> Exercise:
What is wanted is an exact copy of the lines from the top of the listing through the line containing "- B3LYP-D3(BJ)/def2-TZVPD: -39.0".

> Source information:
☆ ☆ ☆

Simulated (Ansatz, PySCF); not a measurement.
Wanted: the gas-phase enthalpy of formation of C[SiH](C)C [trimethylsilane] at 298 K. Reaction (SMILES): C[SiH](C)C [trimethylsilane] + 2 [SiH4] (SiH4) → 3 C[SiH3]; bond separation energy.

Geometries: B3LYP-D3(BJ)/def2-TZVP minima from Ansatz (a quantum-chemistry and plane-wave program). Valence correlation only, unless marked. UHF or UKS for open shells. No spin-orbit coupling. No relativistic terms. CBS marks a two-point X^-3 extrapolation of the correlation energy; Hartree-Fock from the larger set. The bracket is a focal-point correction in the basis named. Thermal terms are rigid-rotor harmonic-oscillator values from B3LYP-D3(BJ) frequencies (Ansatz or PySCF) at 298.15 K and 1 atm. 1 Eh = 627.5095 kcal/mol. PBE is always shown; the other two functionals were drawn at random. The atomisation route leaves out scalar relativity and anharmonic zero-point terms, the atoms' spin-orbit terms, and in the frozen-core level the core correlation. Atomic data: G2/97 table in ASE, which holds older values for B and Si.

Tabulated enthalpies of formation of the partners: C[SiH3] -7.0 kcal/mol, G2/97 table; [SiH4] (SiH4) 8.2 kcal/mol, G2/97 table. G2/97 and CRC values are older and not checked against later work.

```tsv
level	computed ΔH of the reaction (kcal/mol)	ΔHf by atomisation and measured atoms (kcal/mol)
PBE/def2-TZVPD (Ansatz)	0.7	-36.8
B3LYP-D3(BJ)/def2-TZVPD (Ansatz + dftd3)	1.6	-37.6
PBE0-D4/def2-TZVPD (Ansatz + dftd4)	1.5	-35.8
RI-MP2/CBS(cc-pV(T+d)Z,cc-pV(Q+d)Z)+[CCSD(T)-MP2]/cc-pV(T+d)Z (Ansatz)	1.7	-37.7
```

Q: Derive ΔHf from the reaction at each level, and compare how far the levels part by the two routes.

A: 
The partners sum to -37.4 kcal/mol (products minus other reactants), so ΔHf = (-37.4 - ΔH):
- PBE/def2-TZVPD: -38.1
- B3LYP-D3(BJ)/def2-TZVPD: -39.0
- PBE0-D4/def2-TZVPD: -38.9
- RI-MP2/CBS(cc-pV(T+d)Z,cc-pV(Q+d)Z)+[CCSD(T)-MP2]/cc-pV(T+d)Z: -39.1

☆ ☆ ☆

> Your solution:
Simulated (Ansatz, PySCF); not a measurement.
Wanted: the gas-phase enthalpy of formation of C[SiH](C)C [trimethylsilane] at 298 K. Reaction (SMILES): C[SiH](C)C [trimethylsilane] + 2 [SiH4] (SiH4) → 3 C[SiH3]; bond separation energy.

Geometries: B3LYP-D3(BJ)/def2-TZVP minima from Ansatz (a quantum-chemistry and plane-wave program). Valence correlation only, unless marked. UHF or UKS for open shells. No spin-orbit coupling. No relativistic terms. CBS marks a two-point X^-3 extrapolation of the correlation energy; Hartree-Fock from the larger set. The bracket is a focal-point correction in the basis named. Thermal terms are rigid-rotor harmonic-oscillator values from B3LYP-D3(BJ) frequencies (Ansatz or PySCF) at 298.15 K and 1 atm. 1 Eh = 627.5095 kcal/mol. PBE is always shown; the other two functionals were drawn at random. The atomisation route leaves out scalar relativity and anharmonic zero-point terms, the atoms' spin-orbit terms, and in the frozen-core level the core correlation. Atomic data: G2/97 table in ASE, which holds older values for B and Si.

Tabulated enthalpies of formation of the partners: C[SiH3] -7.0 kcal/mol, G2/97 table; [SiH4] (SiH4) 8.2 kcal/mol, G2/97 table. G2/97 and CRC values are older and not checked against later work.

```tsv
level	computed ΔH of the reaction (kcal/mol)	ΔHf by atomisation and measured atoms (kcal/mol)
PBE/def2-TZVPD (Ansatz)	0.7	-36.8
B3LYP-D3(BJ)/def2-TZVPD (Ansatz + dftd3)	1.6	-37.6
PBE0-D4/def2-TZVPD (Ansatz + dftd4)	1.5	-35.8
RI-MP2/CBS(cc-pV(T+d)Z,cc-pV(Q+d)Z)+[CCSD(T)-MP2]/cc-pV(T+d)Z (Ansatz)	1.7	-37.7
```

Q: Derive ΔHf from the reaction at each level, and compare how far the levels part by the two routes.

A: 
The partners sum to -37.4 kcal/mol (products minus other reactants), so ΔHf = (-37.4 - ΔH):
- PBE/def2-TZVPD: -38.1
- B3LYP-D3(BJ)/def2-TZVPD: -39.0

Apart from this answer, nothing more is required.